----------

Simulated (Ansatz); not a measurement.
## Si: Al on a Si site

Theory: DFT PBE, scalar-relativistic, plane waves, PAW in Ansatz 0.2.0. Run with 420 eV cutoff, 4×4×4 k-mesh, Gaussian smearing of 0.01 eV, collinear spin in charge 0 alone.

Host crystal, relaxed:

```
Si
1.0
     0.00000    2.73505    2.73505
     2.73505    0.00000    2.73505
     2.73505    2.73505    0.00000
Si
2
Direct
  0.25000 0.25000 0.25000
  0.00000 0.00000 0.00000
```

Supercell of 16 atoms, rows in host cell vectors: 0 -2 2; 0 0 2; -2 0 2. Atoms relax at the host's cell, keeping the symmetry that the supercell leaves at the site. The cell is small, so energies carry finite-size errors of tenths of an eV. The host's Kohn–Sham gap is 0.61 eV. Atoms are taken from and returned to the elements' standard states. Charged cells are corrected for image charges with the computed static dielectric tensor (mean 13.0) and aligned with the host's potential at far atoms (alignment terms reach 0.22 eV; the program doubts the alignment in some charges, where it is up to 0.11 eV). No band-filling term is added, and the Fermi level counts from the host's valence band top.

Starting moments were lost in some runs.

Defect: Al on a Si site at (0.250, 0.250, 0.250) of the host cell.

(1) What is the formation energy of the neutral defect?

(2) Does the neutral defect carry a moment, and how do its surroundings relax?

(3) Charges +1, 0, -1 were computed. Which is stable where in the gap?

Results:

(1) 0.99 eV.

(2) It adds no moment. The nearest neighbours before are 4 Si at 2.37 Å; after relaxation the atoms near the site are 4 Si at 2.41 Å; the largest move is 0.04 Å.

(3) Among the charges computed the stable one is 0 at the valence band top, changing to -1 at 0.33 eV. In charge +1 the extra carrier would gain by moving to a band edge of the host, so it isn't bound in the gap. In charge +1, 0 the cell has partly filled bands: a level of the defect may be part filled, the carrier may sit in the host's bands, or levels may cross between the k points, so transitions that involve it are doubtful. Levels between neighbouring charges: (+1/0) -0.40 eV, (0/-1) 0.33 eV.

----------

» REQUIREMENT
Restate the data word for word. Begin at its first line, end at the line that contains "(2) Does the", and include both.

» EXERCISE RESPONSE
Simulated (Ansatz); not a measurement.
## Si: Al on a Si site

Theory: DFT PBE, scalar-relativistic, plane waves, PAW in Ansatz 0.2.0. Run with 420 eV cutoff, 4×4×4 k-mesh, Gaussian smearing of 0.01 eV, collinear spin in charge 0 alone.

Host crystal, relaxed:

```
Si
1.0
     0.00000    2.73505    2.73505
     2.73505    0.00000    2.73505
     2.73505    2.73505    0.00000
Si
2
Direct
  0.25000 0.25000 0.25000
  0.00000 0.00000 0.00000
```

Supercell of 16 atoms, rows in host cell vectors: 0 -2 2; 0 0 2; -2 0 2. Atoms relax at the host's cell, keeping the symmetry that the supercell leaves at the site. The cell is small, so energies carry finite-size errors of tenths of an eV. The host's Kohn–Sham gap is 0.61 eV. Atoms are taken from and returned to the elements' standard states. Charged cells are corrected for image charges with the computed static dielectric tensor (mean 13.0) and aligned with the host's potential at far atoms (alignment terms reach 0.22 eV; the program doubts the alignment in some charges, where it is up to 0.11 eV). No band-filling term is added, and the Fermi level counts from the host's valence band top.

Starting moments were lost in some runs.

Defect: Al on a Si site at (0.250, 0.250, 0.250) of the host cell.

(1) What is the formation energy of the neutral defect?

(2) Does the neutral defect carry a moment, and how do its surroundings relax?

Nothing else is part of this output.